*-*-*

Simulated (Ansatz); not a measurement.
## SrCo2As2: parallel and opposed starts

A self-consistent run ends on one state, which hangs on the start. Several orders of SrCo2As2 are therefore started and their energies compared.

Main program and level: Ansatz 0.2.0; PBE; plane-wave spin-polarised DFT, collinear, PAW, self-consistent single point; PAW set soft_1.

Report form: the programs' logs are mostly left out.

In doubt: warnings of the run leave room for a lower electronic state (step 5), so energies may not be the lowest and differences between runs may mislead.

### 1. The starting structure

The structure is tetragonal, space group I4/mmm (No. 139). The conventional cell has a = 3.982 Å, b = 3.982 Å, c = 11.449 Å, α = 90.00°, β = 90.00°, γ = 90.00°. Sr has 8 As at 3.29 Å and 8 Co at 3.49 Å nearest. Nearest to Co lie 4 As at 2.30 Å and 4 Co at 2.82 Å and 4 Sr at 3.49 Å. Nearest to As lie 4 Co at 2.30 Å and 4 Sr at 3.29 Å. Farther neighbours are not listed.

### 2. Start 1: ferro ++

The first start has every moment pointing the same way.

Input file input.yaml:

*-*-*

## Work item
Out of the material above, output word for word the line with "A self-consistent run", the line with "The first start", and all lines between them, with nothing else.

## Answer section
A self-consistent run ends on one state, which hangs on the start. Several orders of SrCo2As2 are therefore started and their energies compared.

Main program and level: Ansatz 0.2.0; PBE; plane-wave spin-polarised DFT, collinear, PAW, self-consistent single point; PAW set soft_1.

Report form: the programs' logs are mostly left out.

In doubt: warnings of the run leave room for a lower electronic state (step 5), so energies may not be the lowest and differences between runs may mislead.

### 1. The starting structure

The structure is tetragonal, space group I4/mmm (No. 139). The conventional cell has a = 3.982 Å, b = 3.982 Å, c = 11.449 Å, α = 90.00°, β = 90.00°, γ = 90.00°. Sr has 8 As at 3.29 Å and 8 Co at 3.49 Å nearest. Nearest to Co lie 4 As at 2.30 Å and 4 Co at 2.82 Å and 4 Sr at 3.49 Å. Nearest to As lie 4 Co at 2.30 Å and 4 Sr at 3.29 Å. Farther neighbours are not listed.

### 2. Start 1: ferro ++

The first start has every moment pointing the same way.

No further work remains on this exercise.